--- START ---
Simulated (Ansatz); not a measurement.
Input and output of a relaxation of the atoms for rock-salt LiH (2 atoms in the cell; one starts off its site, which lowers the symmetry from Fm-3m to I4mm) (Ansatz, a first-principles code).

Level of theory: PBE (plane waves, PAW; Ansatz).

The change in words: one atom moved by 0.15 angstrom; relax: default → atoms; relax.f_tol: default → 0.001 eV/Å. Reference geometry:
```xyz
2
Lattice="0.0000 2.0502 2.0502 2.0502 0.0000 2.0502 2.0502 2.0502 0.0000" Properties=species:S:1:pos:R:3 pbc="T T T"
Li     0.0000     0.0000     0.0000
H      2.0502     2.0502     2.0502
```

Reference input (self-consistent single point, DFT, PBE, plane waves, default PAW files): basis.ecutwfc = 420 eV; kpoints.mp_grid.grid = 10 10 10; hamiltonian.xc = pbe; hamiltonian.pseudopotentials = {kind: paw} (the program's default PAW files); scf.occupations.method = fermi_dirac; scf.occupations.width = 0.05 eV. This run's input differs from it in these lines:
--- END ---

• ACTION ITEM
Copy out only the lines running from the beginning of the data to the line with "Input and output", both ends included.

• EXERCISE RESULT
Simulated (Ansatz); not a measurement.
Input and output of a relaxation of the atoms for rock-salt LiH (2 atoms in the cell; one starts off its site, which lowers the symmetry from Fm-3m to I4mm) (Ansatz, a first-principles code).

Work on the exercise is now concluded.